-------------------------
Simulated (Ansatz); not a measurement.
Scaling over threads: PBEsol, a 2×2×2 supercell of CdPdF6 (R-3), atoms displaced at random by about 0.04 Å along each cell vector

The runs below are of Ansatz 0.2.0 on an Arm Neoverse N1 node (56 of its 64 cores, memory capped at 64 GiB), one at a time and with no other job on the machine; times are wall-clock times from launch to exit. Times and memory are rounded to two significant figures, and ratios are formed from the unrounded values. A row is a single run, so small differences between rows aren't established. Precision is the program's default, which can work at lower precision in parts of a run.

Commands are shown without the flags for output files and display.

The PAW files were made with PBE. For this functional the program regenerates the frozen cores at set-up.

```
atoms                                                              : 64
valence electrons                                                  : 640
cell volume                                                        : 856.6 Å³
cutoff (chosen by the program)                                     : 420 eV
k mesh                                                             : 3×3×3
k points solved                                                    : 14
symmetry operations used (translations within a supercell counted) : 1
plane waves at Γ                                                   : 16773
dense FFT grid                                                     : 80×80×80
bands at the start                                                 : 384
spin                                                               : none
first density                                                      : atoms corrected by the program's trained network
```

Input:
-------------------------

Exactly as they appear, restate all of the entries.

Simulated (Ansatz); not a measurement.
Scaling over threads: PBEsol, a 2×2×2 supercell of CdPdF6 (R-3), atoms displaced at random by about 0.04 Å along each cell vector

The runs below are of Ansatz 0.2.0 on an Arm Neoverse N1 node (56 of its 64 cores, memory capped at 64 GiB), one at a time and with no other job on the machine; times are wall-clock times from launch to exit. Times and memory are rounded to two significant figures, and ratios are formed from the unrounded values. A row is a single run, so small differences between rows aren't established. Precision is the program's default, which can work at lower precision in parts of a run.

Commands are shown without the flags for output files and display.

The PAW files were made with PBE. For this functional the program regenerates the frozen cores at set-up.

```
atoms                                                              : 64
valence electrons                                                  : 640
cell volume                                                        : 856.6 Å³
cutoff (chosen by the program)                                     : 420 eV
k mesh                                                             : 3×3×3
k points solved                                                    : 14
symmetry operations used (translations within a supercell counted) : 1
plane waves at Γ                                                   : 16773
dense FFT grid                                                     : 80×80×80
bands at the start                                                 : 384
spin                                                               : none
first density                                                      : atoms corrected by the program's trained network
```

Input:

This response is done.